◆ **Work item**: Every line below is to be quoted exactly, with nothing added or dropped.

------

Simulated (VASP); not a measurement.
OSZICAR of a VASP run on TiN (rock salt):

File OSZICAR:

------

◆ **Exercise solution**:
Simulated (VASP); not a measurement.
OSZICAR of a VASP run on TiN (rock salt):

File OSZICAR:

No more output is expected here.